WORK ORDER: Transcribe the entire listing faithfully; every line must match the original.

———

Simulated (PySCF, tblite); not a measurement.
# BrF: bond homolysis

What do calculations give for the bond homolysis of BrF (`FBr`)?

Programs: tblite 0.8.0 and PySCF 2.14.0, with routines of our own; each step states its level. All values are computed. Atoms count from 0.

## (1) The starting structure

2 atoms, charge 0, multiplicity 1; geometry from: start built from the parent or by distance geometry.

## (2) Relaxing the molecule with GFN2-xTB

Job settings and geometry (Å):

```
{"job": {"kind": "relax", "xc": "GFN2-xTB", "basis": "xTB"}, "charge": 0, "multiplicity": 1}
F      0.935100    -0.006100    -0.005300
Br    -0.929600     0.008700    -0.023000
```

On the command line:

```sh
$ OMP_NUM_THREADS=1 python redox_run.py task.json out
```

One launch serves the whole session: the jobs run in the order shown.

———

ANSWER BOX:
Simulated (PySCF, tblite); not a measurement.
# BrF: bond homolysis

What do calculations give for the bond homolysis of BrF (`FBr`)?

Programs: tblite 0.8.0 and PySCF 2.14.0, with routines of our own; each step states its level. All values are computed. Atoms count from 0.

## (1) The starting structure

2 atoms, charge 0, multiplicity 1; geometry from: start built from the parent or by distance geometry.

## (2) Relaxing the molecule with GFN2-xTB

Job settings and geometry (Å):

```
{"job": {"kind": "relax", "xc": "GFN2-xTB", "basis": "xTB"}, "charge": 0, "multiplicity": 1}
F      0.935100    -0.006100    -0.005300
Br    -0.929600     0.008700    -0.023000
```

On the command line:

```sh
$ OMP_NUM_THREADS=1 python redox_run.py task.json out
```

One launch serves the whole session: the jobs run in the order shown.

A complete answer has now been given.